• Data listing:
──────
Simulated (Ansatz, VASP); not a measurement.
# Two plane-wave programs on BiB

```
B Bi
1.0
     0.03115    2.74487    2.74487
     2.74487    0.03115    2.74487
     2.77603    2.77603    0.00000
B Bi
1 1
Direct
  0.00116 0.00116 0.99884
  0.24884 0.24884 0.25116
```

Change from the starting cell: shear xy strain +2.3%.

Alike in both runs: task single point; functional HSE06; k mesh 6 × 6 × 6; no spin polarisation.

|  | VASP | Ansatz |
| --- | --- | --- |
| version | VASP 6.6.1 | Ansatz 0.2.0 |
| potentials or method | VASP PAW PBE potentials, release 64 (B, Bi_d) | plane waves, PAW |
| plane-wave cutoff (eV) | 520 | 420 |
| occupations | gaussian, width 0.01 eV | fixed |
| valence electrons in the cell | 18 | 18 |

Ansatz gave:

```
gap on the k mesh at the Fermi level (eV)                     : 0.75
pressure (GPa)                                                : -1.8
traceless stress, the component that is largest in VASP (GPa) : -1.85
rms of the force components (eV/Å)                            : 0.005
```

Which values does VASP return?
──────

• Activity:
From the first line to the last, give the data again exactly.

• Written response:
Simulated (Ansatz, VASP); not a measurement.
# Two plane-wave programs on BiB

```
B Bi
1.0
     0.03115    2.74487    2.74487
     2.74487    0.03115    2.74487
     2.77603    2.77603    0.00000
B Bi
1 1
Direct
  0.00116 0.00116 0.99884
  0.24884 0.24884 0.25116
```

Change from the starting cell: shear xy strain +2.3%.

Alike in both runs: task single point; functional HSE06; k mesh 6 × 6 × 6; no spin polarisation.

|  | VASP | Ansatz |
| --- | --- | --- |
| version | VASP 6.6.1 | Ansatz 0.2.0 |
| potentials or method | VASP PAW PBE potentials, release 64 (B, Bi_d) | plane waves, PAW |
| plane-wave cutoff (eV) | 520 | 420 |
| occupations | gaussian, width 0.01 eV | fixed |
| valence electrons in the cell | 18 | 18 |

Ansatz gave:

```
gap on the k mesh at the Fermi level (eV)                     : 0.75
pressure (GPa)                                                : -1.8
traceless stress, the component that is largest in VASP (GPa) : -1.85
rms of the force components (eV/Å)                            : 0.005
```

Which values does VASP return?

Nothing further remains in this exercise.